> **BRIEF**: Please output, without any change, the lines of the material below from the very first through the one with "Method: Ansatz, DFT".

> **DATASET CONTENT**:
--------------------------------

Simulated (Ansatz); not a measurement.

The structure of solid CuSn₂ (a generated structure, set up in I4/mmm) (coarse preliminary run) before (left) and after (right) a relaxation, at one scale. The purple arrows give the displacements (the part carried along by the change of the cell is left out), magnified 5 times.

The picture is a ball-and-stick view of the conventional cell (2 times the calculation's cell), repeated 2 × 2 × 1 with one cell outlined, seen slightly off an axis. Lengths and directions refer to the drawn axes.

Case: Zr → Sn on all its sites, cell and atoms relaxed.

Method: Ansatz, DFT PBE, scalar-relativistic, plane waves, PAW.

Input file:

--------------------------------

> **EXERCISE ANSWER**:
Simulated (Ansatz); not a measurement.

The structure of solid CuSn₂ (a generated structure, set up in I4/mmm) (coarse preliminary run) before (left) and after (right) a relaxation, at one scale. The purple arrows give the displacements (the part carried along by the change of the cell is left out), magnified 5 times.

The picture is a ball-and-stick view of the conventional cell (2 times the calculation's cell), repeated 2 × 2 × 1 with one cell outlined, seen slightly off an axis. Lengths and directions refer to the drawn axes.

Case: Zr → Sn on all its sites, cell and atoms relaxed.

Method: Ansatz, DFT PBE, scalar-relativistic, plane waves, PAW.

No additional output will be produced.